Requirement. Give back the lines of the records exactly, starting at the first and ending at the one with "Change from the".

Provided records.
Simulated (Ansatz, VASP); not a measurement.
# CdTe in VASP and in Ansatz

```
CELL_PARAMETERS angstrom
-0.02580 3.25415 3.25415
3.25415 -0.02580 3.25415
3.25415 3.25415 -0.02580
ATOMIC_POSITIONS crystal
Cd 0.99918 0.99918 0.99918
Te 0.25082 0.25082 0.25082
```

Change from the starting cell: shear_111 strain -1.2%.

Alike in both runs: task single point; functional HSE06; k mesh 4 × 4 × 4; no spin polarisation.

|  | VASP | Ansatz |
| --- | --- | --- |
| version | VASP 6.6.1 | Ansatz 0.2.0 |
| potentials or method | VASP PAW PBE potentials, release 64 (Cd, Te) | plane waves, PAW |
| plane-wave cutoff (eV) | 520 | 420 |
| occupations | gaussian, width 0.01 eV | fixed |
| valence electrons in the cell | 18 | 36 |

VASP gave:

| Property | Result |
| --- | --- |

Exercise result.
Simulated (Ansatz, VASP); not a measurement.
# CdTe in VASP and in Ansatz

```
CELL_PARAMETERS angstrom
-0.02580 3.25415 3.25415
3.25415 -0.02580 3.25415
3.25415 3.25415 -0.02580
ATOMIC_POSITIONS crystal
Cd 0.99918 0.99918 0.99918
Te 0.25082 0.25082 0.25082
```

Change from the starting cell: shear_111 strain -1.2%.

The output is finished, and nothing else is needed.